Work instruction: Every single entry that follows must be copied exactly.

______________________________

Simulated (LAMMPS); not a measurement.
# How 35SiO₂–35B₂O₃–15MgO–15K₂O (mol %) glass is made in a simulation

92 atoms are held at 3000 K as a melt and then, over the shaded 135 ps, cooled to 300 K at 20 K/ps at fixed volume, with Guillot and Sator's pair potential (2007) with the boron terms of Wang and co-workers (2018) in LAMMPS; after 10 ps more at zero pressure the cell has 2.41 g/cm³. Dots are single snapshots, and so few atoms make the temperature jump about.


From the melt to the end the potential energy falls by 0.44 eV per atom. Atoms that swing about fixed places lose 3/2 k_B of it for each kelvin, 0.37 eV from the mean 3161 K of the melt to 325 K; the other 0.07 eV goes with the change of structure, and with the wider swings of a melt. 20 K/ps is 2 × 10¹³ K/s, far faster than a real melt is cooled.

______________________________

Response box:
Simulated (LAMMPS); not a measurement.
# How 35SiO₂–35B₂O₃–15MgO–15K₂O (mol %) glass is made in a simulation

92 atoms are held at 3000 K as a melt and then, over the shaded 135 ps, cooled to 300 K at 20 K/ps at fixed volume, with Guillot and Sator's pair potential (2007) with the boron terms of Wang and co-workers (2018) in LAMMPS; after 10 ps more at zero pressure the cell has 2.41 g/cm³. Dots are single snapshots, and so few atoms make the temperature jump about.


From the melt to the end the potential energy falls by 0.44 eV per atom. Atoms that swing about fixed places lose 3/2 k_B of it for each kelvin, 0.37 eV from the mean 3161 K of the melt to 325 K; the other 0.07 eV goes with the change of structure, and with the wider swings of a melt. 20 K/ps is 2 × 10¹³ K/s, far faster than a real melt is cooled.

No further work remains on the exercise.